- - -

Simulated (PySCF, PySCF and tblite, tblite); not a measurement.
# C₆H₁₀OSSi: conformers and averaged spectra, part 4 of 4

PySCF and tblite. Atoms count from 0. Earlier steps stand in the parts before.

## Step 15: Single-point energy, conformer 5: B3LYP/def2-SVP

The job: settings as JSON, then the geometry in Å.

- - -

■ **EXERCISE**
Please repeat each entry exactly as written.

■ **PROBLEM SOLUTION**
Simulated (PySCF, PySCF and tblite, tblite); not a measurement.
# C₆H₁₀OSSi: conformers and averaged spectra, part 4 of 4

PySCF and tblite. Atoms count from 0. Earlier steps stand in the parts before.

## Step 15: Single-point energy, conformer 5: B3LYP/def2-SVP

The job: settings as JSON, then the geometry in Å.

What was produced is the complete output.